WORK ORDER: The required output is the complete data, repeated without alteration.

◆ ◆ ◆
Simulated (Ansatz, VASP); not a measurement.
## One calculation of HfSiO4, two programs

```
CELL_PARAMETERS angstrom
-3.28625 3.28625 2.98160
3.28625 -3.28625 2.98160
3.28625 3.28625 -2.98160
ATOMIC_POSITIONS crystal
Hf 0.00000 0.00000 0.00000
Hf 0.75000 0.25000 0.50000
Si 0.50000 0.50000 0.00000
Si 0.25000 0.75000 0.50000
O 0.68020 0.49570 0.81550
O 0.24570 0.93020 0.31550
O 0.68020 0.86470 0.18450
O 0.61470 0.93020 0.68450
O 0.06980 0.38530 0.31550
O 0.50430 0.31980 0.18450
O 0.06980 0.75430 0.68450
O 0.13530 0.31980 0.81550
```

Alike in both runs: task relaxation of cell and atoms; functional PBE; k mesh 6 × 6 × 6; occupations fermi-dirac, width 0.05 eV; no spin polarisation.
◆ ◆ ◆

EXERCISE ANSWER:
Simulated (Ansatz, VASP); not a measurement.
## One calculation of HfSiO4, two programs

```
CELL_PARAMETERS angstrom
-3.28625 3.28625 2.98160
3.28625 -3.28625 2.98160
3.28625 3.28625 -2.98160
ATOMIC_POSITIONS crystal
Hf 0.00000 0.00000 0.00000
Hf 0.75000 0.25000 0.50000
Si 0.50000 0.50000 0.00000
Si 0.25000 0.75000 0.50000
O 0.68020 0.49570 0.81550
O 0.24570 0.93020 0.31550
O 0.68020 0.86470 0.18450
O 0.61470 0.93020 0.68450
O 0.06980 0.38530 0.31550
O 0.50430 0.31980 0.18450
O 0.06980 0.75430 0.68450
O 0.13530 0.31980 0.81550
```

Alike in both runs: task relaxation of cell and atoms; functional PBE; k mesh 6 × 6 × 6; occupations fermi-dirac, width 0.05 eV; no spin polarisation.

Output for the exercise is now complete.